Brief -
Everything from the first line of the material below through the line containing "Q: What do the ELF domains correspond to?" must be retyped exactly, and nothing past it.

Given information -
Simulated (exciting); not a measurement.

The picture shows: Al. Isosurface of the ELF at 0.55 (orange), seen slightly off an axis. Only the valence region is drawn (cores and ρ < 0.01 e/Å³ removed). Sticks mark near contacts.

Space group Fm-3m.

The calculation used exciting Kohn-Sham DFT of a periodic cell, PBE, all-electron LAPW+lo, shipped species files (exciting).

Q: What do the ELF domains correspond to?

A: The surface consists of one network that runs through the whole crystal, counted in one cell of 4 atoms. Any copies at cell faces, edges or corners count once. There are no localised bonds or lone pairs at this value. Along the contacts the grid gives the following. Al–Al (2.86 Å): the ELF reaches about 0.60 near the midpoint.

Solution -
Simulated (exciting); not a measurement.

The picture shows: Al. Isosurface of the ELF at 0.55 (orange), seen slightly off an axis. Only the valence region is drawn (cores and ρ < 0.01 e/Å³ removed). Sticks mark near contacts.

Space group Fm-3m.

The calculation used exciting Kohn-Sham DFT of a periodic cell, PBE, all-electron LAPW+lo, shipped species files (exciting).

Q: What do the ELF domains correspond to?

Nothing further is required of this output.